## Action item
Those lines of the material below that fall between its first line and the line with "Did the run converge, and what did it change?", both included, are to be repeated exactly.

BEGIN Data provided
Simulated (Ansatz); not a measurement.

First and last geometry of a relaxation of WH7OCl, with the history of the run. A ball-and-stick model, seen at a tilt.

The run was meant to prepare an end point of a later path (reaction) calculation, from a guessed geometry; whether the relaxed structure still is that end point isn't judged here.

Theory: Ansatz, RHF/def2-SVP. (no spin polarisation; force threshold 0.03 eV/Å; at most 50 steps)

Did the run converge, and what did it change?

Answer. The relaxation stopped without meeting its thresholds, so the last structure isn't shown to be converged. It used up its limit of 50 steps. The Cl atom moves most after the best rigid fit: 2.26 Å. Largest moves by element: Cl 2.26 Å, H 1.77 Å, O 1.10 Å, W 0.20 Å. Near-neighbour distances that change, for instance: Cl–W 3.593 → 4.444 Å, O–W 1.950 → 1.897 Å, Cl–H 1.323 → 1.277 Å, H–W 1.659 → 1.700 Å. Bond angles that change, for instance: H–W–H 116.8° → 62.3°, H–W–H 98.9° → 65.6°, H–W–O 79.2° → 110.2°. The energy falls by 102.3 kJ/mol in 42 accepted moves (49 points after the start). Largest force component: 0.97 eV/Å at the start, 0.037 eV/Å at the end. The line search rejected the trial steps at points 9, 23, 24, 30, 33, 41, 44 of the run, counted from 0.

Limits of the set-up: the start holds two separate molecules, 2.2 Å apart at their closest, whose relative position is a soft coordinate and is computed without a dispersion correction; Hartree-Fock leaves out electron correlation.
END Data provided

## Task answer
Simulated (Ansatz); not a measurement.

First and last geometry of a relaxation of WH7OCl, with the history of the run. A ball-and-stick model, seen at a tilt.

The run was meant to prepare an end point of a later path (reaction) calculation, from a guessed geometry; whether the relaxed structure still is that end point isn't judged here.

Theory: Ansatz, RHF/def2-SVP. (no spin polarisation; force threshold 0.03 eV/Å; at most 50 steps)

Did the run converge, and what did it change?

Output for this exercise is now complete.